◆ **Exercise**:
Every line below should be duplicated exactly.

◆ **Supplied entries**:
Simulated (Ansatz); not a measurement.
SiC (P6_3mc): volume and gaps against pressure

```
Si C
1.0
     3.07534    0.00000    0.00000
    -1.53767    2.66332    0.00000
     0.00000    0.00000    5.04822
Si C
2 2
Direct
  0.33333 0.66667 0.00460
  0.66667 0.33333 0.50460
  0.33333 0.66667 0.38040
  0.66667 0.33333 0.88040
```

◆ **Written response**:
Simulated (Ansatz); not a measurement.
SiC (P6_3mc): volume and gaps against pressure

```
Si C
1.0
     3.07534    0.00000    0.00000
    -1.53767    2.66332    0.00000
     0.00000    0.00000    5.04822
Si C
2 2
Direct
  0.33333 0.66667 0.00460
  0.66667 0.33333 0.50460
  0.33333 0.66667 0.38040
  0.66667 0.33333 0.88040
```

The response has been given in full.